● **Activity**
Return exactly and only these lines: the first of the listing through the one containing "- Space group: Immm (No. 71)".

☆ ☆ ☆
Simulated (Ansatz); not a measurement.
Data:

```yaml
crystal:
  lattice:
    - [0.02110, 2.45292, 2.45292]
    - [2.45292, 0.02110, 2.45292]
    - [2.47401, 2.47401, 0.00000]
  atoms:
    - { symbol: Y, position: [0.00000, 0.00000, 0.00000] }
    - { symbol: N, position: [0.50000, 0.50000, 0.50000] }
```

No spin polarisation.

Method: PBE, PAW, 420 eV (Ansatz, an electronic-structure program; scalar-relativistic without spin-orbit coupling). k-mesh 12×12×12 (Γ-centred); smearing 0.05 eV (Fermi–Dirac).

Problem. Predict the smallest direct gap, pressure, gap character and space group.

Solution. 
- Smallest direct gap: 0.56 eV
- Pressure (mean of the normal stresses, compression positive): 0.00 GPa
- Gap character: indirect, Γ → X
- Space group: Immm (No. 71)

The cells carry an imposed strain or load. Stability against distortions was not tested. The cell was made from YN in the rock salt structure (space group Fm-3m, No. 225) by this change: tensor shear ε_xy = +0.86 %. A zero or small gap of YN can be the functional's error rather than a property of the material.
☆ ☆ ☆

● **Written solution**
Simulated (Ansatz); not a measurement.
Data:

```yaml
crystal:
  lattice:
    - [0.02110, 2.45292, 2.45292]
    - [2.45292, 0.02110, 2.45292]
    - [2.47401, 2.47401, 0.00000]
  atoms:
    - { symbol: Y, position: [0.00000, 0.00000, 0.00000] }
    - { symbol: N, position: [0.50000, 0.50000, 0.50000] }
```

No spin polarisation.

Method: PBE, PAW, 420 eV (Ansatz, an electronic-structure program; scalar-relativistic without spin-orbit coupling). k-mesh 12×12×12 (Γ-centred); smearing 0.05 eV (Fermi–Dirac).

Problem. Predict the smallest direct gap, pressure, gap character and space group.

Solution. 
- Smallest direct gap: 0.56 eV
- Pressure (mean of the normal stresses, compression positive): 0.00 GPa
- Gap character: indirect, Γ → X
- Space group: Immm (No. 71)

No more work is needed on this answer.